_WORK REQUEST_:
Write out only the opening lines of the entries, through the line with "The picture shows the input geometry.".

_INPUT DATA_:
================

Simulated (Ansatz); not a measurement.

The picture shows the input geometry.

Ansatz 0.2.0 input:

================

_RESPONSE_:
Simulated (Ansatz); not a measurement.

The picture shows the input geometry.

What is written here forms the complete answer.